— Work order —
Below is a listing. Quote from it, exactly, the lines from the one containing "# Al5WO4 (I4mm)" down to the one containing "## (1) Starting point", both ends included, and nothing else.

______
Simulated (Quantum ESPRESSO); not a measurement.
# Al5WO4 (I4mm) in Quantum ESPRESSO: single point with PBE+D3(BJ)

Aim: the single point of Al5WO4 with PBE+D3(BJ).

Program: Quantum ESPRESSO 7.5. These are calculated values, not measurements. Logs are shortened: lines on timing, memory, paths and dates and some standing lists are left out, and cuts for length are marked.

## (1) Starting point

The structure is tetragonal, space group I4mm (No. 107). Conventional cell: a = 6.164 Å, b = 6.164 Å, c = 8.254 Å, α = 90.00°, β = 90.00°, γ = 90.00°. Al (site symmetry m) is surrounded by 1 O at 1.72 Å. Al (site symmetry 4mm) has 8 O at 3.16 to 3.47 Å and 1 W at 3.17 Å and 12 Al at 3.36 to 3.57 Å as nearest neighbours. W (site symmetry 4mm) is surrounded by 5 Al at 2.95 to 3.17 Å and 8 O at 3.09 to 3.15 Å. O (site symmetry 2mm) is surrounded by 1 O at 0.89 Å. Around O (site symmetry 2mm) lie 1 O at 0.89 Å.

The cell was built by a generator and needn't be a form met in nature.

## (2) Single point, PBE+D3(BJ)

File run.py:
______

— Reply —
# Al5WO4 (I4mm) in Quantum ESPRESSO: single point with PBE+D3(BJ)

Aim: the single point of Al5WO4 with PBE+D3(BJ).

Program: Quantum ESPRESSO 7.5. These are calculated values, not measurements. Logs are shortened: lines on timing, memory, paths and dates and some standing lists are left out, and cuts for length are marked.

## (1) Starting point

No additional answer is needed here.